● **RECORDS SUPPLIED**
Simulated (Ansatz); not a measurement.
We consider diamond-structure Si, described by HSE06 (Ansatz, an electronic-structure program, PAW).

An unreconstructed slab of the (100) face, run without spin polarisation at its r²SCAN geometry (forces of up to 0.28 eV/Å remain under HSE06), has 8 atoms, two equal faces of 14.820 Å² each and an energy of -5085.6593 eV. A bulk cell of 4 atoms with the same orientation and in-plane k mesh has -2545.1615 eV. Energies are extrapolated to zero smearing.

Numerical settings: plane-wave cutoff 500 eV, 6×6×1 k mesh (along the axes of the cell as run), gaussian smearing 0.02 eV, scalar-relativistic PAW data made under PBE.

● **ACTIVITY**
Repeat the data in full, keeping each word exactly as it is.

● **YOUR RESPONSE**
Simulated (Ansatz); not a measurement.
We consider diamond-structure Si, described by HSE06 (Ansatz, an electronic-structure program, PAW).

An unreconstructed slab of the (100) face, run without spin polarisation at its r²SCAN geometry (forces of up to 0.28 eV/Å remain under HSE06), has 8 atoms, two equal faces of 14.820 Å² each and an energy of -5085.6593 eV. A bulk cell of 4 atoms with the same orientation and in-plane k mesh has -2545.1615 eV. Energies are extrapolated to zero smearing.

Numerical settings: plane-wave cutoff 500 eV, 6×6×1 k mesh (along the axes of the cell as run), gaussian smearing 0.02 eV, scalar-relativistic PAW data made under PBE.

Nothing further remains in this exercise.